Please print only the top portion of the entries below, ending with the line that contains "Starting structure for", exactly as written.

:::
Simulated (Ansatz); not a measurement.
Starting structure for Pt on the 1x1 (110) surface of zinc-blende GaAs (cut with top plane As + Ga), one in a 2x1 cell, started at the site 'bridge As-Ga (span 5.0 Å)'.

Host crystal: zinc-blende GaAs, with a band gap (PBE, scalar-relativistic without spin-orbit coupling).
:::

TASK SOLUTION:
Simulated (Ansatz); not a measurement.
Starting structure for Pt on the 1x1 (110) surface of zinc-blende GaAs (cut with top plane As + Ga), one in a 2x1 cell, started at the site 'bridge As-Ga (span 5.0 Å)'.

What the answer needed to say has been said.